Required action: Output the listing below, all of it, exactly as given.

#### Stored data ####
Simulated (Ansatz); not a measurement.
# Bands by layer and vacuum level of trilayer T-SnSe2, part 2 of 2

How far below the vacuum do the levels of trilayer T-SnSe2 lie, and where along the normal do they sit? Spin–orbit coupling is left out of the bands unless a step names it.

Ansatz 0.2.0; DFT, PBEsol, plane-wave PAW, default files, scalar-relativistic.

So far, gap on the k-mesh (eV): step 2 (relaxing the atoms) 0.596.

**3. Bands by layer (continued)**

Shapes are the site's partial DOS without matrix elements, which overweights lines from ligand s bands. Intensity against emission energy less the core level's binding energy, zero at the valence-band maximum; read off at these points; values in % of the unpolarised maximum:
####

Answer box:
Simulated (Ansatz); not a measurement.
# Bands by layer and vacuum level of trilayer T-SnSe2, part 2 of 2

How far below the vacuum do the levels of trilayer T-SnSe2 lie, and where along the normal do they sit? Spin–orbit coupling is left out of the bands unless a step names it.

Ansatz 0.2.0; DFT, PBEsol, plane-wave PAW, default files, scalar-relativistic.

So far, gap on the k-mesh (eV): step 2 (relaxing the atoms) 0.596.

**3. Bands by layer (continued)**

Shapes are the site's partial DOS without matrix elements, which overweights lines from ligand s bands. Intensity against emission energy less the core level's binding energy, zero at the valence-band maximum; read off at these points; values in % of the unpolarised maximum:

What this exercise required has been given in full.